◆ **Entries provided**:
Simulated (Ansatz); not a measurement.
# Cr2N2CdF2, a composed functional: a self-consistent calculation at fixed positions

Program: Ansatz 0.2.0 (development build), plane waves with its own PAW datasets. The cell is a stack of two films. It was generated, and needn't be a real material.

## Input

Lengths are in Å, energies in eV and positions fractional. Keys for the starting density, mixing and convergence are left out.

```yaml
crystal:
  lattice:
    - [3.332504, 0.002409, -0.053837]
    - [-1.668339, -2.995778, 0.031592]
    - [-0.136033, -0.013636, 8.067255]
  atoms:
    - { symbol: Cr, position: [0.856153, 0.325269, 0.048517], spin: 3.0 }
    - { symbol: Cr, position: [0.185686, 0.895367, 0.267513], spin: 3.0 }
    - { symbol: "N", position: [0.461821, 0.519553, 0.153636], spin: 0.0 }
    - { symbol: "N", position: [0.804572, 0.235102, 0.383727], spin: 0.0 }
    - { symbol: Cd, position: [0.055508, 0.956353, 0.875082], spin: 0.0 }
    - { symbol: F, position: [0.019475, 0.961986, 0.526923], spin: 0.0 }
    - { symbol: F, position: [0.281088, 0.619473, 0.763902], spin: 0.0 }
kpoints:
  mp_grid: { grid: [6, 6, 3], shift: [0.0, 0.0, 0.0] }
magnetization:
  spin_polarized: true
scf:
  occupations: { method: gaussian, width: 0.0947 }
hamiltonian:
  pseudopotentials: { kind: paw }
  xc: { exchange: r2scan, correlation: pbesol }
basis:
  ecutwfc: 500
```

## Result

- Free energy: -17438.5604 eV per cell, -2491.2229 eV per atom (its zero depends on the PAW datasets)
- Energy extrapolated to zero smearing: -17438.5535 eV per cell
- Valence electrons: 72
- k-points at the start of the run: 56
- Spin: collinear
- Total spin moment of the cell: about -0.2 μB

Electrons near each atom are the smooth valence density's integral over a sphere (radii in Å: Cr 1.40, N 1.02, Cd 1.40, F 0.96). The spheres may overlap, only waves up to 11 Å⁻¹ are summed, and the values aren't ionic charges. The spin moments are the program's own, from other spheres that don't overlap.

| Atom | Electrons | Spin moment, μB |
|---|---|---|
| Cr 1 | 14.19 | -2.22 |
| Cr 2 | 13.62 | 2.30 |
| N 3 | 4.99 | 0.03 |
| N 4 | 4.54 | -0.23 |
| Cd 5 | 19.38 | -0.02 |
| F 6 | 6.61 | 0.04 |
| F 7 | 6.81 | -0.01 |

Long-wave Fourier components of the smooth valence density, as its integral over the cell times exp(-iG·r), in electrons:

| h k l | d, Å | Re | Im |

◆ **Exercise**: The reply should hold only the lines from the first line of the listing above through the line with "# Cr2N2CdF2, a", each copied exactly.

◆ **Reply**:
Simulated (Ansatz); not a measurement.
# Cr2N2CdF2, a composed functional: a self-consistent calculation at fixed positions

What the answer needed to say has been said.